+++ SUPPLIED MATERIAL

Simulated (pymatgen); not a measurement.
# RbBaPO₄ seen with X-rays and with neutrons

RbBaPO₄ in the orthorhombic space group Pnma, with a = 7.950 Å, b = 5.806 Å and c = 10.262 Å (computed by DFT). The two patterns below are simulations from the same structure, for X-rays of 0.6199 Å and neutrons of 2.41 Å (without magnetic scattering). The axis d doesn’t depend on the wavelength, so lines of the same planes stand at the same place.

++++++

Retype the entries precisely as they stand.

## EXERCISE RESPONSE
Simulated (pymatgen); not a measurement.
# RbBaPO₄ seen with X-rays and with neutrons

RbBaPO₄ in the orthorhombic space group Pnma, with a = 7.950 Å, b = 5.806 Å and c = 10.262 Å (computed by DFT). The two patterns below are simulations from the same structure, for X-rays of 0.6199 Å and neutrons of 2.41 Å (without magnetic scattering). The axis d doesn’t depend on the wavelength, so lines of the same planes stand at the same place.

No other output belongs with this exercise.